- _ACTIVITY_: The answer must be the full listing, repeated word for word.

- _SUPPLIED ENTRIES_:
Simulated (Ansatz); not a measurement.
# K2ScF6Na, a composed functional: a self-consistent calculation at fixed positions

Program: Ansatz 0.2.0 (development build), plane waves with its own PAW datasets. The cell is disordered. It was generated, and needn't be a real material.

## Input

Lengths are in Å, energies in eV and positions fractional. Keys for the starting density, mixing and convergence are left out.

- _EXERCISE SOLUTION_:
Simulated (Ansatz); not a measurement.
# K2ScF6Na, a composed functional: a self-consistent calculation at fixed positions

Program: Ansatz 0.2.0 (development build), plane waves with its own PAW datasets. The cell is disordered. It was generated, and needn't be a real material.

## Input

Lengths are in Å, energies in eV and positions fractional. Keys for the starting density, mixing and convergence are left out.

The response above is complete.